## Work item
Please set down every entry below exactly as given.

## Provided material
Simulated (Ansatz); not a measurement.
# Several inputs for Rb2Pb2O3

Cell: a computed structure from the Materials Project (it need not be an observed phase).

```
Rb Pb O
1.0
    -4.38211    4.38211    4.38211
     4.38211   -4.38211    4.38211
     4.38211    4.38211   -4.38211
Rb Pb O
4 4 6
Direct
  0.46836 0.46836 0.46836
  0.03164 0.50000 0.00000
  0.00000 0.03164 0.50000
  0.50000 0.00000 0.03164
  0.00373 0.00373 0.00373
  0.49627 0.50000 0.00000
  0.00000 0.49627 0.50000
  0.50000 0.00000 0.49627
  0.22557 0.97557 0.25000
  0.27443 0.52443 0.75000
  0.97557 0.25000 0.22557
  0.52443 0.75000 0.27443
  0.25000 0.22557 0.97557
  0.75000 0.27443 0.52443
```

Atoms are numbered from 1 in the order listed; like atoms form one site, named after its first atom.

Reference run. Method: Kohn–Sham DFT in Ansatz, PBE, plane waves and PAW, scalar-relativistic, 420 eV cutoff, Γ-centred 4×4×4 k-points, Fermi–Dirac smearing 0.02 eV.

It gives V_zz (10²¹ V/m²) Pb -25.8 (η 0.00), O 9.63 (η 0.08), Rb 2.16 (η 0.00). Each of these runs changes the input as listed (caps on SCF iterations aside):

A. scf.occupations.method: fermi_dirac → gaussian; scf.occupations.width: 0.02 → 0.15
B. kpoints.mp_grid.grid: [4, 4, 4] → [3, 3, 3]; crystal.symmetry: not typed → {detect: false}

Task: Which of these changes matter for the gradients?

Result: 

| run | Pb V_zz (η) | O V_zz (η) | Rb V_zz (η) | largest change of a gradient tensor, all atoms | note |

## Exercise answer
Simulated (Ansatz); not a measurement.
# Several inputs for Rb2Pb2O3

Cell: a computed structure from the Materials Project (it need not be an observed phase).

```
Rb Pb O
1.0
    -4.38211    4.38211    4.38211
     4.38211   -4.38211    4.38211
     4.38211    4.38211   -4.38211
Rb Pb O
4 4 6
Direct
  0.46836 0.46836 0.46836
  0.03164 0.50000 0.00000
  0.00000 0.03164 0.50000
  0.50000 0.00000 0.03164
  0.00373 0.00373 0.00373
  0.49627 0.50000 0.00000
  0.00000 0.49627 0.50000
  0.50000 0.00000 0.49627
  0.22557 0.97557 0.25000
  0.27443 0.52443 0.75000
  0.97557 0.25000 0.22557
  0.52443 0.75000 0.27443
  0.25000 0.22557 0.97557
  0.75000 0.27443 0.52443
```

Atoms are numbered from 1 in the order listed; like atoms form one site, named after its first atom.

Reference run. Method: Kohn–Sham DFT in Ansatz, PBE, plane waves and PAW, scalar-relativistic, 420 eV cutoff, Γ-centred 4×4×4 k-points, Fermi–Dirac smearing 0.02 eV.

It gives V_zz (10²¹ V/m²) Pb -25.8 (η 0.00), O 9.63 (η 0.08), Rb 2.16 (η 0.00). Each of these runs changes the input as listed (caps on SCF iterations aside):

A. scf.occupations.method: fermi_dirac → gaussian; scf.occupations.width: 0.02 → 0.15
B. kpoints.mp_grid.grid: [4, 4, 4] → [3, 3, 3]; crystal.symmetry: not typed → {detect: false}

Task: Which of these changes matter for the gradients?

Result: 

| run | Pb V_zz (η) | O V_zz (η) | Rb V_zz (η) | largest change of a gradient tensor, all atoms | note |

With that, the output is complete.